SUPPLIED MATERIAL:
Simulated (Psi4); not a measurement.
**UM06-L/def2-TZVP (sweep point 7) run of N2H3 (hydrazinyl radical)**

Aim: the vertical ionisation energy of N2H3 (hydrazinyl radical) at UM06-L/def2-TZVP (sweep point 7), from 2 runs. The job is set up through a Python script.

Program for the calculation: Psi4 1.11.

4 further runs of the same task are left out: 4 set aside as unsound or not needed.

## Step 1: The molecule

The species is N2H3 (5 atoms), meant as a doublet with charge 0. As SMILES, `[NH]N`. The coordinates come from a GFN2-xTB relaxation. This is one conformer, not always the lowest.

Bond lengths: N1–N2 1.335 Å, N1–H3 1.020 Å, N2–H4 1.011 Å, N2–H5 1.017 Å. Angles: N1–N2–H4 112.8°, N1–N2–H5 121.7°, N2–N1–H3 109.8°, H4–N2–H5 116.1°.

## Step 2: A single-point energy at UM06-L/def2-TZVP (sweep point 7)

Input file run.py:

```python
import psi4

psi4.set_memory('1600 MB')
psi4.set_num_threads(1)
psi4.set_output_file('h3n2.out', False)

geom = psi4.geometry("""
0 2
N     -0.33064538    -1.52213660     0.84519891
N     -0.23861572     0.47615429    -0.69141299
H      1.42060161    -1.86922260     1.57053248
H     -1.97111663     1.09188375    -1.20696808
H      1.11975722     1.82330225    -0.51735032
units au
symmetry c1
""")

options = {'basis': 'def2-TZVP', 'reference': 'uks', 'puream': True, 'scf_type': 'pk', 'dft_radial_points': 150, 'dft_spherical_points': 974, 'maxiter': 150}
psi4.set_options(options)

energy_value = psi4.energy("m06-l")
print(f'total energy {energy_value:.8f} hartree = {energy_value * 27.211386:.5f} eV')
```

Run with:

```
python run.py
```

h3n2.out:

WORK REQUEST: Please transcribe the data above without changes, from its first line to its "## Step 1: The molecule" line, and leave out anything past that.

ANSWER SPACE:
Simulated (Psi4); not a measurement.
**UM06-L/def2-TZVP (sweep point 7) run of N2H3 (hydrazinyl radical)**

Aim: the vertical ionisation energy of N2H3 (hydrazinyl radical) at UM06-L/def2-TZVP (sweep point 7), from 2 runs. The job is set up through a Python script.

Program for the calculation: Psi4 1.11.

4 further runs of the same task are left out: 4 set aside as unsound or not needed.

## Step 1: The molecule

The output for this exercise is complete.